WORK ORDER
The answer should contain each record below, repeated exactly.

RECORD EXTRACTS
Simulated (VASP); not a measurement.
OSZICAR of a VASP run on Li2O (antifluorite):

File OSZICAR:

EXERCISE RESPONSE
Simulated (VASP); not a measurement.
OSZICAR of a VASP run on Li2O (antifluorite):

File OSZICAR:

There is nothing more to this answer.